**DATA LISTING**
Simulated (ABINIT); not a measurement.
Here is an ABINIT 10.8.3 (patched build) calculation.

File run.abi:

**EXERCISE**
Could you transcribe the entries exactly, from the first line through the line containing "Here is an ABINIT", and give nothing more?

**EXPECTED ANSWER**
Simulated (ABINIT); not a measurement.
Here is an ABINIT 10.8.3 (patched build) calculation.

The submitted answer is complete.